WORK REQUEST
Restate word for word the lines of the records below, starting at the line that contains "The table, with" and ending at the line that contains "Q: Fit the rows", with both of those lines included and nothing else.

INFORMATION
--- START ---
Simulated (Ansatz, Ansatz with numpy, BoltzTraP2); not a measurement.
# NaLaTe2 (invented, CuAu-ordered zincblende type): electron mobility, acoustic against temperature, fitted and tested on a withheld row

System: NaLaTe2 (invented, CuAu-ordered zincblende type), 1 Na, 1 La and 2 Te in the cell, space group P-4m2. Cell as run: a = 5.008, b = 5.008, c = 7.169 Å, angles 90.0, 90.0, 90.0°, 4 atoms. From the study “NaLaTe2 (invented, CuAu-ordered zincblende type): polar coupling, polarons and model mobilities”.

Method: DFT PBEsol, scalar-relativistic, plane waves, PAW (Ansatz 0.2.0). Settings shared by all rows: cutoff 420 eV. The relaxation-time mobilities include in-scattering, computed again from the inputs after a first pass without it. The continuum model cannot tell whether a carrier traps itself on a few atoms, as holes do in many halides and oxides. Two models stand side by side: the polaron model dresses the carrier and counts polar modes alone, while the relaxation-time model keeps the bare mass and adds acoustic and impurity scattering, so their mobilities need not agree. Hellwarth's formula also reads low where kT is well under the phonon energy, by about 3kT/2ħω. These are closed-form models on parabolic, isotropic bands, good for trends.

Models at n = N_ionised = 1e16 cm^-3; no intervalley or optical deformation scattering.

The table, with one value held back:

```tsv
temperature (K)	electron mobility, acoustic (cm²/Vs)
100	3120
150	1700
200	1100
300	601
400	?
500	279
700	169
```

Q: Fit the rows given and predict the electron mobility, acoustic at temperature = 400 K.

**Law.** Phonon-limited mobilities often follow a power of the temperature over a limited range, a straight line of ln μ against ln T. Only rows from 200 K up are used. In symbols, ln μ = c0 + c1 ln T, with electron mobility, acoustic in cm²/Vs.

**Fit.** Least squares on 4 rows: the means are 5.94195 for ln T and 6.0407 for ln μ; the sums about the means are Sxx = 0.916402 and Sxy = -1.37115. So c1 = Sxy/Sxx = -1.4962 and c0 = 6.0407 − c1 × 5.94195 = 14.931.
--- END ---

TASK ANSWER
The table, with one value held back:

```tsv
temperature (K)	electron mobility, acoustic (cm²/Vs)
100	3120
150	1700
200	1100
300	601
400	?
500	279
700	169
```

Q: Fit the rows given and predict the electron mobility, acoustic at temperature = 400 K.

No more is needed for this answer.